### DATASET
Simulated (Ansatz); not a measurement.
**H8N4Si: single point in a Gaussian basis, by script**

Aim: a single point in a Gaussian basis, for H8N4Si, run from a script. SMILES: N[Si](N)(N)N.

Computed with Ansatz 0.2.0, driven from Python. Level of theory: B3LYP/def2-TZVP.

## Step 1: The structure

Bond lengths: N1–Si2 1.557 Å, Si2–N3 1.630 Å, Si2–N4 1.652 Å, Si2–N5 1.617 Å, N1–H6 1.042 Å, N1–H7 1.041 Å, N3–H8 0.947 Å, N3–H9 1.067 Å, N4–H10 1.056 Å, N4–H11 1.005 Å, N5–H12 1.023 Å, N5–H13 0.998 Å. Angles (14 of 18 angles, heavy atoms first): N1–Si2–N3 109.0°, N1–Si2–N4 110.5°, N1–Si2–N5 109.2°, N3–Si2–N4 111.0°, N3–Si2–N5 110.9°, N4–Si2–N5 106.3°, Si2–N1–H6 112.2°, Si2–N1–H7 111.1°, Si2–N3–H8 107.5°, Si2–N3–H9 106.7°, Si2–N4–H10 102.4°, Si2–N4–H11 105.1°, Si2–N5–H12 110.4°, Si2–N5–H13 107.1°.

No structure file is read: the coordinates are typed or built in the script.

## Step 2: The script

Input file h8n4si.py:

### WORK ITEM
Repeat the material word for word.

### RESPONSE
Simulated (Ansatz); not a measurement.
**H8N4Si: single point in a Gaussian basis, by script**

Aim: a single point in a Gaussian basis, for H8N4Si, run from a script. SMILES: N[Si](N)(N)N.

Computed with Ansatz 0.2.0, driven from Python. Level of theory: B3LYP/def2-TZVP.

## Step 1: The structure

Bond lengths: N1–Si2 1.557 Å, Si2–N3 1.630 Å, Si2–N4 1.652 Å, Si2–N5 1.617 Å, N1–H6 1.042 Å, N1–H7 1.041 Å, N3–H8 0.947 Å, N3–H9 1.067 Å, N4–H10 1.056 Å, N4–H11 1.005 Å, N5–H12 1.023 Å, N5–H13 0.998 Å. Angles (14 of 18 angles, heavy atoms first): N1–Si2–N3 109.0°, N1–Si2–N4 110.5°, N1–Si2–N5 109.2°, N3–Si2–N4 111.0°, N3–Si2–N5 110.9°, N4–Si2–N5 106.3°, Si2–N1–H6 112.2°, Si2–N1–H7 111.1°, Si2–N3–H8 107.5°, Si2–N3–H9 106.7°, Si2–N4–H10 102.4°, Si2–N4–H11 105.1°, Si2–N5–H12 110.4°, Si2–N5–H13 107.1°.

No structure file is read: the coordinates are typed or built in the script.

## Step 2: The script

Input file h8n4si.py:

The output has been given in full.